ENTRIES SHOWN Block Start

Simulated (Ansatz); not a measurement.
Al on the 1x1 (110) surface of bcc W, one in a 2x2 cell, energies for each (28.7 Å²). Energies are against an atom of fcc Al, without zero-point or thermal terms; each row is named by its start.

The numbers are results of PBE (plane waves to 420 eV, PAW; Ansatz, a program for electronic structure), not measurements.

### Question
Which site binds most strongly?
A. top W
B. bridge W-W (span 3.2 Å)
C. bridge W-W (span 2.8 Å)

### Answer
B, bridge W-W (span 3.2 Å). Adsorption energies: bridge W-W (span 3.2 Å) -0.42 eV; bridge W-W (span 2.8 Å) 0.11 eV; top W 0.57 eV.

ENTRIES SHOWN Block End

All that is wanted is a faithful reproduction of the line above with "Al on the 1x1", the line with "The numbers are", and every line in between.

EXPECTED ANSWER =>
Al on the 1x1 (110) surface of bcc W, one in a 2x2 cell, energies for each (28.7 Å²). Energies are against an atom of fcc Al, without zero-point or thermal terms; each row is named by its start.

The numbers are results of PBE (plane waves to 420 eV, PAW; Ansatz, a program for electronic structure), not measurements.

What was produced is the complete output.